REQUIRED ACTION :: Reproduce the records word for word, from the first line to the line containing "# ScCs2Cl6Na, PBE: a".

# # # # #

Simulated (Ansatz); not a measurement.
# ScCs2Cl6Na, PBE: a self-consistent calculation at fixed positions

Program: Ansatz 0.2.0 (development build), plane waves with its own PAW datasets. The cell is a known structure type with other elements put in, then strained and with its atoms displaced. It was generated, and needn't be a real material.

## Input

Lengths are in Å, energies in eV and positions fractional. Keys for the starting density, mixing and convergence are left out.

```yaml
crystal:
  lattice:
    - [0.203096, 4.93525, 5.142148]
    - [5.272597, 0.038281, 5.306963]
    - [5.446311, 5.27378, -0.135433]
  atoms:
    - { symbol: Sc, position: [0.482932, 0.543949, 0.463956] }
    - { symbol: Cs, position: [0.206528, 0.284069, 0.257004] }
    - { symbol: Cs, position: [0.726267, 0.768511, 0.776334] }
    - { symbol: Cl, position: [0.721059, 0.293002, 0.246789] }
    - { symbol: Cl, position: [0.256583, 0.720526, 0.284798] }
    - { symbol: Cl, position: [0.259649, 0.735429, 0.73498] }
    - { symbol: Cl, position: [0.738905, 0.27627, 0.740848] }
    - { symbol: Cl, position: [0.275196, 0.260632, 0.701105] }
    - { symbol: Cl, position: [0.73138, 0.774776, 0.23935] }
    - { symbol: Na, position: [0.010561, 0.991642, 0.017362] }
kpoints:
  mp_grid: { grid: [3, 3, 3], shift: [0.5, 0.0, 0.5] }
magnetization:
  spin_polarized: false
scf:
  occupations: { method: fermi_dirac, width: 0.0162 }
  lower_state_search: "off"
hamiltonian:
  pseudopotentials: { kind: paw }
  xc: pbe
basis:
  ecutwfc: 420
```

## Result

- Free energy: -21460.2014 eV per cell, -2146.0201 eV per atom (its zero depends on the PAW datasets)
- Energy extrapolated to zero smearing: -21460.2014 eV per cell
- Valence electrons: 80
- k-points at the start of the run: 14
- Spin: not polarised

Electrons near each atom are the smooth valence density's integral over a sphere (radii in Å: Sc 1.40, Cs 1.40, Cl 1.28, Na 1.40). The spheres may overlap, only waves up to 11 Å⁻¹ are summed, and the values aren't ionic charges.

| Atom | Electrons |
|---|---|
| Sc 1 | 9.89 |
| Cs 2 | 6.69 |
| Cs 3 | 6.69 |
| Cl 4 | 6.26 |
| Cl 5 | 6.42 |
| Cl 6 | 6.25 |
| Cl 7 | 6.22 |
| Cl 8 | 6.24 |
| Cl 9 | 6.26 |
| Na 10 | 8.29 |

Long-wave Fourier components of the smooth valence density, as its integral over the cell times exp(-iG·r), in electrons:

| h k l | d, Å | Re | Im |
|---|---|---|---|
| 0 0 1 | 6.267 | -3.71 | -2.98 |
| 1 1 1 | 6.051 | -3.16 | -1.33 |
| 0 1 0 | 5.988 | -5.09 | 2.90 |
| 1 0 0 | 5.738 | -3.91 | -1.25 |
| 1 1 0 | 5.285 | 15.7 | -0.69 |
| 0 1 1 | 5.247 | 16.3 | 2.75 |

# # # # #

RESPONSE BOX ::
Simulated (Ansatz); not a measurement.
# ScCs2Cl6Na, PBE: a self-consistent calculation at fixed positions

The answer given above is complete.